Information:
=== Section Start ===
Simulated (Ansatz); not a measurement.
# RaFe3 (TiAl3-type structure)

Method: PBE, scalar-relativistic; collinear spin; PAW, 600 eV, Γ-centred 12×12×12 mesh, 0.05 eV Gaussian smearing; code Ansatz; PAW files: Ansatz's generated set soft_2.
=== Section End ===

Action item:
Could you print all of the data above once more, unaltered?

Solution:
Simulated (Ansatz); not a measurement.
# RaFe3 (TiAl3-type structure)

Method: PBE, scalar-relativistic; collinear spin; PAW, 600 eV, Γ-centred 12×12×12 mesh, 0.05 eV Gaussian smearing; code Ansatz; PAW files: Ansatz's generated set soft_2.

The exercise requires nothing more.